• WORK ITEM: Write out, from the entries below, exactly the lines that run between the lines holding "# Hybrid functionals" and "The cell: 26", inclusive, and stop there.

- - - - -

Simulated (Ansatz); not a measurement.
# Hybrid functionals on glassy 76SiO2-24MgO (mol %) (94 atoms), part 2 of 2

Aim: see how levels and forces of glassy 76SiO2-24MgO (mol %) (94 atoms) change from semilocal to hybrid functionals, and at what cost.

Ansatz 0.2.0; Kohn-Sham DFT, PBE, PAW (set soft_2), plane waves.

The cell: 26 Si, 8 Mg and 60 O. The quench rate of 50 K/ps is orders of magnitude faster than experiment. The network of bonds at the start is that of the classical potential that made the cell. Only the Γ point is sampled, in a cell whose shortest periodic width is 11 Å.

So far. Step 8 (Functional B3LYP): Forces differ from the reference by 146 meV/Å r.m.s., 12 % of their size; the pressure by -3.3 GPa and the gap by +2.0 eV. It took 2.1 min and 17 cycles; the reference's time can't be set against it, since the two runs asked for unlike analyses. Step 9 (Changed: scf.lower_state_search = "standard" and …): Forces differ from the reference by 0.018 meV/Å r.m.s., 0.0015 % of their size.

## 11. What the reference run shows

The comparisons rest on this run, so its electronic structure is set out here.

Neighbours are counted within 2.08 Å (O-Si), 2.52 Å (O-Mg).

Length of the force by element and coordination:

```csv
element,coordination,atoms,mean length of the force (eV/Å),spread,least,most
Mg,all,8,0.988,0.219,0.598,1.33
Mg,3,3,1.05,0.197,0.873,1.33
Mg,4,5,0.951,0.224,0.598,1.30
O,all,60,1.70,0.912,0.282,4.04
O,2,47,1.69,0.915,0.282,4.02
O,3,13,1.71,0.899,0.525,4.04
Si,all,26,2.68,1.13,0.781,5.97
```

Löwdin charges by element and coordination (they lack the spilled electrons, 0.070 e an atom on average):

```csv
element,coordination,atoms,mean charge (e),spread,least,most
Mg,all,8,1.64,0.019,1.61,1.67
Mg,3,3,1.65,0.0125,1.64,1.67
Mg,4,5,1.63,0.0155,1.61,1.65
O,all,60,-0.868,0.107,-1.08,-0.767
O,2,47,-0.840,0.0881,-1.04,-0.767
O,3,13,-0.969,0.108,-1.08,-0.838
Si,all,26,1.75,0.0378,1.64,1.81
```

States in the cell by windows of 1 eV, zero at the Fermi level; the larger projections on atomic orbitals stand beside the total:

- - - - -

• ANSWER SPACE:
# Hybrid functionals on glassy 76SiO2-24MgO (mol %) (94 atoms), part 2 of 2

Aim: see how levels and forces of glassy 76SiO2-24MgO (mol %) (94 atoms) change from semilocal to hybrid functionals, and at what cost.

Ansatz 0.2.0; Kohn-Sham DFT, PBE, PAW (set soft_2), plane waves.

The cell: 26 Si, 8 Mg and 60 O. The quench rate of 50 K/ps is orders of magnitude faster than experiment. The network of bonds at the start is that of the classical potential that made the cell. Only the Γ point is sampled, in a cell whose shortest periodic width is 11 Å.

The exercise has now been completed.